§ **Work item**: Would you please return all of the entries below exactly as shown?

BEGIN Source information
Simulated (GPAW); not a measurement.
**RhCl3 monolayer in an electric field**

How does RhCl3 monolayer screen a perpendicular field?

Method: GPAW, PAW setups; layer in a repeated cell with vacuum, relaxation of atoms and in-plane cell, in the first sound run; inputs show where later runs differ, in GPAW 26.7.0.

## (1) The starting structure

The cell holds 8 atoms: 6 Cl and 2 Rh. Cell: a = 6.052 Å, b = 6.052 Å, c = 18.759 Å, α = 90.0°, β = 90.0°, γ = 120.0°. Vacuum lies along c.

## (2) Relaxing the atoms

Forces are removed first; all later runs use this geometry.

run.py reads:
END Source information

§ **Your solution**:
Simulated (GPAW); not a measurement.
**RhCl3 monolayer in an electric field**

How does RhCl3 monolayer screen a perpendicular field?

Method: GPAW, PAW setups; layer in a repeated cell with vacuum, relaxation of atoms and in-plane cell, in the first sound run; inputs show where later runs differ, in GPAW 26.7.0.

## (1) The starting structure

The cell holds 8 atoms: 6 Cl and 2 Rh. Cell: a = 6.052 Å, b = 6.052 Å, c = 18.759 Å, α = 90.0°, β = 90.0°, γ = 120.0°. Vacuum lies along c.

## (2) Relaxing the atoms

Forces are removed first; all later runs use this geometry.

run.py reads:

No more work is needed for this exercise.